* **Work request**: Please reproduce exactly the lines from the start of the records through the one containing "11 × 11 × 6", and nothing more.

* **Entries supplied**:
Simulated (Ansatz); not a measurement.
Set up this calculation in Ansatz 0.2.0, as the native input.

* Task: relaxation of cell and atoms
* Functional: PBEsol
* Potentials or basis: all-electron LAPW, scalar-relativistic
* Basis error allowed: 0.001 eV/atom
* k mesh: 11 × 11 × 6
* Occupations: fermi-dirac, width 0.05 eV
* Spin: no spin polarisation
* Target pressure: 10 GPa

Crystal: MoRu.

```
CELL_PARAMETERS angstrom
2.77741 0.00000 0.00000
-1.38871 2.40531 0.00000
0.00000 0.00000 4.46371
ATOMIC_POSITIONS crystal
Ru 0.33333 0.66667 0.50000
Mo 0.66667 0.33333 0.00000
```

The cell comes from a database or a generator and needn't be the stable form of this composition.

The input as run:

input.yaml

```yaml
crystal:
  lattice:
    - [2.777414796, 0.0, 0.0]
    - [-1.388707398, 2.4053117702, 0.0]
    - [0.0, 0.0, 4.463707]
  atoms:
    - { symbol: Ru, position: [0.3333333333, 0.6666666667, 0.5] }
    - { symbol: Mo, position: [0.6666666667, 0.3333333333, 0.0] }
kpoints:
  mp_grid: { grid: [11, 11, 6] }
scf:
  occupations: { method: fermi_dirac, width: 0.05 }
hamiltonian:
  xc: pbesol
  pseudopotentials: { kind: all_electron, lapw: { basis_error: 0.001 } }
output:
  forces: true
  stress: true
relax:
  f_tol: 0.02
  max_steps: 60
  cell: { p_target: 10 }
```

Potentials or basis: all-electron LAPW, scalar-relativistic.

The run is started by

* **Response area**:
Simulated (Ansatz); not a measurement.
Set up this calculation in Ansatz 0.2.0, as the native input.

* Task: relaxation of cell and atoms
* Functional: PBEsol
* Potentials or basis: all-electron LAPW, scalar-relativistic
* Basis error allowed: 0.001 eV/atom
* k mesh: 11 × 11 × 6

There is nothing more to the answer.